### TASK ITEM
Starting at the first line of the listing below and ending at the line with "Runs of Ansatz", copy each line exactly.

### RECORD EXCERPTS
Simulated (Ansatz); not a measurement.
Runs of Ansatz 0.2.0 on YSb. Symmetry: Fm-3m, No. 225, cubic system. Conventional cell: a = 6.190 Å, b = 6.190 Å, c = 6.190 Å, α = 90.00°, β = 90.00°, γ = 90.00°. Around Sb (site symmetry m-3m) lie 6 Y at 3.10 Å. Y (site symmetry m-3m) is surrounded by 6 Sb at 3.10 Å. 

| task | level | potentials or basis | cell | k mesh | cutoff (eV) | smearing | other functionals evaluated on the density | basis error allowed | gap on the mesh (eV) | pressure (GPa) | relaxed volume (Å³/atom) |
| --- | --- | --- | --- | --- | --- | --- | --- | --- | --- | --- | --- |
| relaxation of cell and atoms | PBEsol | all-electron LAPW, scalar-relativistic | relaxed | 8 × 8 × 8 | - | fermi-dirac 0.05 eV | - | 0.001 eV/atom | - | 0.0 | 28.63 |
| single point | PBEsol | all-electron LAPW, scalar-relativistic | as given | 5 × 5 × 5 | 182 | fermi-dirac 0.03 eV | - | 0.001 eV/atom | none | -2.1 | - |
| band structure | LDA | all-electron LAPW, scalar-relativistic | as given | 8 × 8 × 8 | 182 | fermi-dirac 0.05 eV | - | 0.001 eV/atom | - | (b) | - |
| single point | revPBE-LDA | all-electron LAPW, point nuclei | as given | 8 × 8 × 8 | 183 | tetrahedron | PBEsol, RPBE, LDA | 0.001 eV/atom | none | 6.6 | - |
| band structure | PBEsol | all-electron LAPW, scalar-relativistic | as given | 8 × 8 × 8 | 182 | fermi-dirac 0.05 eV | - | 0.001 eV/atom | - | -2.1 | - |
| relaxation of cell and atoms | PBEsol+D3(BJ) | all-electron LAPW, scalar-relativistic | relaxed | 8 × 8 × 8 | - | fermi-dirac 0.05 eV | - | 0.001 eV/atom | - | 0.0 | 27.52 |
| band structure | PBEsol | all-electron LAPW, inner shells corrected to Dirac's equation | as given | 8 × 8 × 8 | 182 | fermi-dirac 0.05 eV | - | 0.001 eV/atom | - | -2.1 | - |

### EXERCISE OUTPUT
Simulated (Ansatz); not a measurement.
Runs of Ansatz 0.2.0 on YSb. Symmetry: Fm-3m, No. 225, cubic system. Conventional cell: a = 6.190 Å, b = 6.190 Å, c = 6.190 Å, α = 90.00°, β = 90.00°, γ = 90.00°. Around Sb (site symmetry m-3m) lie 6 Y at 3.10 Å. Y (site symmetry m-3m) is surrounded by 6 Sb at 3.10 Å. 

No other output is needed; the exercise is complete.